_Brief_
The output must be the data, printed exactly as written.

_Dataset content_
_ _ _ _ _
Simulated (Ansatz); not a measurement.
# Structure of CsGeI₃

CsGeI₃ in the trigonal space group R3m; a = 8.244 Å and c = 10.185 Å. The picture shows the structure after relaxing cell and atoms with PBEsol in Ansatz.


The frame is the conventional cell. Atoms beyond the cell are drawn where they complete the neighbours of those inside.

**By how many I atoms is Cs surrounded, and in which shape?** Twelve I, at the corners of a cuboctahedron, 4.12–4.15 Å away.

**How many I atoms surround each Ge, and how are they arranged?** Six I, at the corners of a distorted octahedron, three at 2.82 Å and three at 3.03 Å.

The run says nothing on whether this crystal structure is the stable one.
_ _ _ _ _

_Task response_
Simulated (Ansatz); not a measurement.
# Structure of CsGeI₃

CsGeI₃ in the trigonal space group R3m; a = 8.244 Å and c = 10.185 Å. The picture shows the structure after relaxing cell and atoms with PBEsol in Ansatz.


The frame is the conventional cell. Atoms beyond the cell are drawn where they complete the neighbours of those inside.

**By how many I atoms is Cs surrounded, and in which shape?** Twelve I, at the corners of a cuboctahedron, 4.12–4.15 Å away.

**How many I atoms surround each Ge, and how are they arranged?** Six I, at the corners of a distorted octahedron, three at 2.82 Å and three at 3.03 Å.

The run says nothing on whether this crystal structure is the stable one.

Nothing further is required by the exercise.